# Assigned task
Beginning with the first line, please return the entries exactly through the line that contains "Alike in both", and leave out all later lines.

BEGIN Dataset extract

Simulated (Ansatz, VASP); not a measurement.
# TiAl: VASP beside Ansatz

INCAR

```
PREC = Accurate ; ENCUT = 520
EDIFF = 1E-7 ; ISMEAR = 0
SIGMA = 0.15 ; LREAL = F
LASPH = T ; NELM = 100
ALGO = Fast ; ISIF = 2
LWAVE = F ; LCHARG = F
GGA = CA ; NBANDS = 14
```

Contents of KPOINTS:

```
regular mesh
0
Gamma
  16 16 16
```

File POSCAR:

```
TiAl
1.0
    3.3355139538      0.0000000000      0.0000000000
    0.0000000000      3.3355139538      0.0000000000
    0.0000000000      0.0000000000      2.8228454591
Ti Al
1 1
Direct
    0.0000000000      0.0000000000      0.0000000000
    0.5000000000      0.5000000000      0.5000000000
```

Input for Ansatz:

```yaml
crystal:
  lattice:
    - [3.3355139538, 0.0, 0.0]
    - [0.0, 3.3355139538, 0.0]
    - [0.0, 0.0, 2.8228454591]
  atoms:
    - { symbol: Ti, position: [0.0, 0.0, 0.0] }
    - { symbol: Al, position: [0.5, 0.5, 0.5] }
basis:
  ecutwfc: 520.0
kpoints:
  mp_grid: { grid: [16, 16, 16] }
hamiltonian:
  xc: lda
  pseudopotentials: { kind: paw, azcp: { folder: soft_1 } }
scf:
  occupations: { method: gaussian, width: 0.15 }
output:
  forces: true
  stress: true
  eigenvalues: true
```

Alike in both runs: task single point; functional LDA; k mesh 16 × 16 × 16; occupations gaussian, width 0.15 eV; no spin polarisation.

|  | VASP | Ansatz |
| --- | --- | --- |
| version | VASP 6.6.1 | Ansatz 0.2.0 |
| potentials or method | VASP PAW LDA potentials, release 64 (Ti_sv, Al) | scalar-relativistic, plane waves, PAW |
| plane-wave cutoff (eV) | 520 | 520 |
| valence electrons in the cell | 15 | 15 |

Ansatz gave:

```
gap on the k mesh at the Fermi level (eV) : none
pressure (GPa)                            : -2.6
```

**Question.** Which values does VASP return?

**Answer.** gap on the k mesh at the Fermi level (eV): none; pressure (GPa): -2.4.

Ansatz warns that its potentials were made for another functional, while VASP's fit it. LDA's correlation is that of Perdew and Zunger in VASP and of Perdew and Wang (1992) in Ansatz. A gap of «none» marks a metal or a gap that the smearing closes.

END Dataset extract

# Task result
Simulated (Ansatz, VASP); not a measurement.
# TiAl: VASP beside Ansatz

INCAR

```
PREC = Accurate ; ENCUT = 520
EDIFF = 1E-7 ; ISMEAR = 0
SIGMA = 0.15 ; LREAL = F
LASPH = T ; NELM = 100
ALGO = Fast ; ISIF = 2
LWAVE = F ; LCHARG = F
GGA = CA ; NBANDS = 14
```

Contents of KPOINTS:

```
regular mesh
0
Gamma
  16 16 16
```

File POSCAR:

```
TiAl
1.0
    3.3355139538      0.0000000000      0.0000000000
    0.0000000000      3.3355139538      0.0000000000
    0.0000000000      0.0000000000      2.8228454591
Ti Al
1 1
Direct
    0.0000000000      0.0000000000      0.0000000000
    0.5000000000      0.5000000000      0.5000000000
```

Input for Ansatz:

```yaml
crystal:
  lattice:
    - [3.3355139538, 0.0, 0.0]
    - [0.0, 3.3355139538, 0.0]
    - [0.0, 0.0, 2.8228454591]
  atoms:
    - { symbol: Ti, position: [0.0, 0.0, 0.0] }
    - { symbol: Al, position: [0.5, 0.5, 0.5] }
basis:
  ecutwfc: 520.0
kpoints:
  mp_grid: { grid: [16, 16, 16] }
hamiltonian:
  xc: lda
  pseudopotentials: { kind: paw, azcp: { folder: soft_1 } }
scf:
  occupations: { method: gaussian, width: 0.15 }
output:
  forces: true
  stress: true
  eigenvalues: true
```

Alike in both runs: task single point; functional LDA; k mesh 16 × 16 × 16; occupations gaussian, width 0.15 eV; no spin polarisation.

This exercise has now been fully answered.